■ **DATASET ENTRIES**:
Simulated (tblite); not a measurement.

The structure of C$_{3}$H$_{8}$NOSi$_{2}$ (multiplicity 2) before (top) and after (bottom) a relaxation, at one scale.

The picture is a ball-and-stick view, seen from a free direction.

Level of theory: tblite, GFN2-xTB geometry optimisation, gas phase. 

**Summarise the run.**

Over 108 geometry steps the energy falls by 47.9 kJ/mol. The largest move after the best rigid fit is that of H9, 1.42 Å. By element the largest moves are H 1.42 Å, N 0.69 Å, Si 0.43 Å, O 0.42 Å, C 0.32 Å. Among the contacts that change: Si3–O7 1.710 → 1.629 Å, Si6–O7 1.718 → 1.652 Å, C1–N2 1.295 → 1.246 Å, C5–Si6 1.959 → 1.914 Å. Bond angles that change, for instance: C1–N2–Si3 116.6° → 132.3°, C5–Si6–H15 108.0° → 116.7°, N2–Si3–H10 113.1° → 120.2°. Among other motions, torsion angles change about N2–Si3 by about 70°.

■ **REQUIRED ACTION**: Output, unchanged, the lines of the listing above from the first one through the one holding "The picture is". Leave out every line after it.

■ **ANSWER SPACE**:
Simulated (tblite); not a measurement.

The structure of C$_{3}$H$_{8}$NOSi$_{2}$ (multiplicity 2) before (top) and after (bottom) a relaxation, at one scale.

The picture is a ball-and-stick view, seen from a free direction.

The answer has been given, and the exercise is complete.